::::::::

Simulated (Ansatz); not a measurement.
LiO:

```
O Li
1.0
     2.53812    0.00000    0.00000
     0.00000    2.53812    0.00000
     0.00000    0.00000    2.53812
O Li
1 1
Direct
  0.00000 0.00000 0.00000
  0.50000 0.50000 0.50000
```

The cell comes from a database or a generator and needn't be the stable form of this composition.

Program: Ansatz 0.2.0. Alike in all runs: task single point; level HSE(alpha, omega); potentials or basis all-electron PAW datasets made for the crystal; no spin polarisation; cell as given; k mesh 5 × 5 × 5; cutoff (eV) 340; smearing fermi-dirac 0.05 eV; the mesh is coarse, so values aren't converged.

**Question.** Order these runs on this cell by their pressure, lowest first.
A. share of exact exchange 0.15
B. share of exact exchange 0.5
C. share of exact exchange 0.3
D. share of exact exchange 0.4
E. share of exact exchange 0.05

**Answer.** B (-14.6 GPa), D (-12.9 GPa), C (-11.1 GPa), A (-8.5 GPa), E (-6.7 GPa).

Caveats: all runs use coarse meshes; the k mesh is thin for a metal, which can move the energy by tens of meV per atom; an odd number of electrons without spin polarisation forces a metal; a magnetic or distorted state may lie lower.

::::::::

Required action
Above are the records; please copy exactly their first line and each line after it through the line containing "E (-6.7 GPa).", and no line after that.

Written reply
Simulated (Ansatz); not a measurement.
LiO:

```
O Li
1.0
     2.53812    0.00000    0.00000
     0.00000    2.53812    0.00000
     0.00000    0.00000    2.53812
O Li
1 1
Direct
  0.00000 0.00000 0.00000
  0.50000 0.50000 0.50000
```

The cell comes from a database or a generator and needn't be the stable form of this composition.

Program: Ansatz 0.2.0. Alike in all runs: task single point; level HSE(alpha, omega); potentials or basis all-electron PAW datasets made for the crystal; no spin polarisation; cell as given; k mesh 5 × 5 × 5; cutoff (eV) 340; smearing fermi-dirac 0.05 eV; the mesh is coarse, so values aren't converged.

**Question.** Order these runs on this cell by their pressure, lowest first.
A. share of exact exchange 0.15
B. share of exact exchange 0.5
C. share of exact exchange 0.3
D. share of exact exchange 0.4
E. share of exact exchange 0.05

**Answer.** B (-14.6 GPa), D (-12.9 GPa), C (-11.1 GPa), A (-8.5 GPa), E (-6.7 GPa).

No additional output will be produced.